---- Supplied entries
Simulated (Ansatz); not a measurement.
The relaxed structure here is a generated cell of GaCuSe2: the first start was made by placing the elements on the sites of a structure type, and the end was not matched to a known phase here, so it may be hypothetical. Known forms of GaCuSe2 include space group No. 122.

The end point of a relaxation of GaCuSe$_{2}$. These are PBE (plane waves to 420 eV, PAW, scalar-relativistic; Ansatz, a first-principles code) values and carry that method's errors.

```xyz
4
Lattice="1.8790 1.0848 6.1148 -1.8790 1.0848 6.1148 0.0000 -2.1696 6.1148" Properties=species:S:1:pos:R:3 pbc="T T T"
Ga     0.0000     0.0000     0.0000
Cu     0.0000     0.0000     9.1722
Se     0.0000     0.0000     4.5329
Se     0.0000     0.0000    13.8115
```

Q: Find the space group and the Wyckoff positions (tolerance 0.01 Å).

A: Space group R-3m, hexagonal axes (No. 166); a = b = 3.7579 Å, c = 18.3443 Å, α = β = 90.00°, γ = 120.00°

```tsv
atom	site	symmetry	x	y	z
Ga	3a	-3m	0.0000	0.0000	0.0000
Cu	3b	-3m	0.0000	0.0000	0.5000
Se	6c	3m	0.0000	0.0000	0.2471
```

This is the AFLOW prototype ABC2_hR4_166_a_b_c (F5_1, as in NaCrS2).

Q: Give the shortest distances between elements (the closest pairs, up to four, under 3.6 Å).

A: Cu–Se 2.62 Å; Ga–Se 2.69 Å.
--------

Copy out the entries above exactly as given, starting at the top and ending with the line containing "Q: Give the"; include both and nothing more.

Simulated (Ansatz); not a measurement.
The relaxed structure here is a generated cell of GaCuSe2: the first start was made by placing the elements on the sites of a structure type, and the end was not matched to a known phase here, so it may be hypothetical. Known forms of GaCuSe2 include space group No. 122.

The end point of a relaxation of GaCuSe$_{2}$. These are PBE (plane waves to 420 eV, PAW, scalar-relativistic; Ansatz, a first-principles code) values and carry that method's errors.

```xyz
4
Lattice="1.8790 1.0848 6.1148 -1.8790 1.0848 6.1148 0.0000 -2.1696 6.1148" Properties=species:S:1:pos:R:3 pbc="T T T"
Ga     0.0000     0.0000     0.0000
Cu     0.0000     0.0000     9.1722
Se     0.0000     0.0000     4.5329
Se     0.0000     0.0000    13.8115
```

Q: Find the space group and the Wyckoff positions (tolerance 0.01 Å).

A: Space group R-3m, hexagonal axes (No. 166); a = b = 3.7579 Å, c = 18.3443 Å, α = β = 90.00°, γ = 120.00°

```tsv
atom	site	symmetry	x	y	z
Ga	3a	-3m	0.0000	0.0000	0.0000
Cu	3b	-3m	0.0000	0.0000	0.5000
Se	6c	3m	0.0000	0.0000	0.2471
```

This is the AFLOW prototype ABC2_hR4_166_a_b_c (F5_1, as in NaCrS2).

Q: Give the shortest distances between elements (the closest pairs, up to four, under 3.6 Å).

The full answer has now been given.